→ **Data extract**:
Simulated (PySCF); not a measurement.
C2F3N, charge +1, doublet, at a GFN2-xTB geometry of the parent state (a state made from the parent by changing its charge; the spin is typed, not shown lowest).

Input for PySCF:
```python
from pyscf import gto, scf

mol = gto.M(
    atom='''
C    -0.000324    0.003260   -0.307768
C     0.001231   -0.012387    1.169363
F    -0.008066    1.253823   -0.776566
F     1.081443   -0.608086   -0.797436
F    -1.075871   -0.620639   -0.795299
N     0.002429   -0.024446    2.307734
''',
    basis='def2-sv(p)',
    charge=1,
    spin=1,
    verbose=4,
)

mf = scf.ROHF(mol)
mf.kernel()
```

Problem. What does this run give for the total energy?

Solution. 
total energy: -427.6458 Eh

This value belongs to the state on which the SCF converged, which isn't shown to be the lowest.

→ **Activity**: From the material above, set down exactly the lines between the line holding "C2F3N, charge +1, doublet, at" and the line holding "total energy: -427.6458 Eh", inclusive. Include nothing else.

→ **Your solution**:
C2F3N, charge +1, doublet, at a GFN2-xTB geometry of the parent state (a state made from the parent by changing its charge; the spin is typed, not shown lowest).

Input for PySCF:
```python
from pyscf import gto, scf

mol = gto.M(
    atom='''
C    -0.000324    0.003260   -0.307768
C     0.001231   -0.012387    1.169363
F    -0.008066    1.253823   -0.776566
F     1.081443   -0.608086   -0.797436
F    -1.075871   -0.620639   -0.795299
N     0.002429   -0.024446    2.307734
''',
    basis='def2-sv(p)',
    charge=1,
    spin=1,
    verbose=4,
)

mf = scf.ROHF(mol)
mf.kernel()
```

Problem. What does this run give for the total energy?

Solution. 
total energy: -427.6458 Eh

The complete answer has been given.